[Given information]:
_____

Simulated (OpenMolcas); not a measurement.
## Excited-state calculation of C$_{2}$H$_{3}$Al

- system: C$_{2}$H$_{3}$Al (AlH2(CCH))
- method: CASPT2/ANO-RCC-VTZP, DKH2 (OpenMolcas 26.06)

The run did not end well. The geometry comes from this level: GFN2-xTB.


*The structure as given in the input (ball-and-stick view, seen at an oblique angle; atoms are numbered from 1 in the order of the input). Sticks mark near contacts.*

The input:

_____

[Work item]: Set the records above down again, exactly as they read.

[Worked solution]:
Simulated (OpenMolcas); not a measurement.
## Excited-state calculation of C$_{2}$H$_{3}$Al

- system: C$_{2}$H$_{3}$Al (AlH2(CCH))
- method: CASPT2/ANO-RCC-VTZP, DKH2 (OpenMolcas 26.06)

The run did not end well. The geometry comes from this level: GFN2-xTB.


*The structure as given in the input (ball-and-stick view, seen at an oblique angle; atoms are numbered from 1 in the order of the input). Sticks mark near contacts.*

The input:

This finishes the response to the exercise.